_Data to examine_
%%

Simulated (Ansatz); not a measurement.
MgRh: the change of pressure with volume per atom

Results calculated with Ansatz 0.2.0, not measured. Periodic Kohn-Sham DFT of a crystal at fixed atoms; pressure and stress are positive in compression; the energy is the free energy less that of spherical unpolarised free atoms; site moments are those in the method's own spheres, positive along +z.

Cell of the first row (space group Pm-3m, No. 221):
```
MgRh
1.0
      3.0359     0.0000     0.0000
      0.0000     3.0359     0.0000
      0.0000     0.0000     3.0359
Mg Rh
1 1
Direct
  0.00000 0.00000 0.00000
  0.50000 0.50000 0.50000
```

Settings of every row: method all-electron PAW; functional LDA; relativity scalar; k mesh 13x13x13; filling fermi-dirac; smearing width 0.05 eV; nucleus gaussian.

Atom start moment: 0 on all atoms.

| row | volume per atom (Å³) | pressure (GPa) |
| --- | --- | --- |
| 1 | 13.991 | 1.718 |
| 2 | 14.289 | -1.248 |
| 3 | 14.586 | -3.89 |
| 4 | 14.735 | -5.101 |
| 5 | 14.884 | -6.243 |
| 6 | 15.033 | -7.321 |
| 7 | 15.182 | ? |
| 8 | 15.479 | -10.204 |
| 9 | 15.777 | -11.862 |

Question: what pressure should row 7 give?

%%

_Task item_
Print the lines above, unchanged, from the start of the records to the line with "15.777 | -11.862 |", including that final line.

_Exercise answer_
Simulated (Ansatz); not a measurement.
MgRh: the change of pressure with volume per atom

Results calculated with Ansatz 0.2.0, not measured. Periodic Kohn-Sham DFT of a crystal at fixed atoms; pressure and stress are positive in compression; the energy is the free energy less that of spherical unpolarised free atoms; site moments are those in the method's own spheres, positive along +z.

Cell of the first row (space group Pm-3m, No. 221):
```
MgRh
1.0
      3.0359     0.0000     0.0000
      0.0000     3.0359     0.0000
      0.0000     0.0000     3.0359
Mg Rh
1 1
Direct
  0.00000 0.00000 0.00000
  0.50000 0.50000 0.50000
```

Settings of every row: method all-electron PAW; functional LDA; relativity scalar; k mesh 13x13x13; filling fermi-dirac; smearing width 0.05 eV; nucleus gaussian.

Atom start moment: 0 on all atoms.

| row | volume per atom (Å³) | pressure (GPa) |
| --- | --- | --- |
| 1 | 13.991 | 1.718 |
| 2 | 14.289 | -1.248 |
| 3 | 14.586 | -3.89 |
| 4 | 14.735 | -5.101 |
| 5 | 14.884 | -6.243 |
| 6 | 15.033 | -7.321 |
| 7 | 15.182 | ? |
| 8 | 15.479 | -10.204 |
| 9 | 15.777 | -11.862 |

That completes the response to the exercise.